....................
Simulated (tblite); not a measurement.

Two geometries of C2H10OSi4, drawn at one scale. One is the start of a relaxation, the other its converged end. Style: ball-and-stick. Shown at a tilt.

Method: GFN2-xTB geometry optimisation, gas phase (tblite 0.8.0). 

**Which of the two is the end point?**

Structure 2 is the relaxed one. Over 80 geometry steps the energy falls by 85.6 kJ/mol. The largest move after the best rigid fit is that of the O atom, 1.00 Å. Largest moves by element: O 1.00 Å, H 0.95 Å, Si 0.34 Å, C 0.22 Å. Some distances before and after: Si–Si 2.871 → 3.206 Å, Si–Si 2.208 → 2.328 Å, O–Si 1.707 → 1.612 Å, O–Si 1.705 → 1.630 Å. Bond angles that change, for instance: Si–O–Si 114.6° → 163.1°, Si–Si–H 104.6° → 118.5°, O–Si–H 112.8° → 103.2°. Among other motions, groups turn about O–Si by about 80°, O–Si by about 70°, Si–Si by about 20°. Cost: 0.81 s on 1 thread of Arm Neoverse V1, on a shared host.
....................

_Assigned task_
Beginning at the line with "Method: GFN2-xTB geometry" and ending at the line with "the end point?**", reproduce each line of the data above exactly, and add no other lines.

_Response area_
Method: GFN2-xTB geometry optimisation, gas phase (tblite 0.8.0). 

**Which of the two is the end point?**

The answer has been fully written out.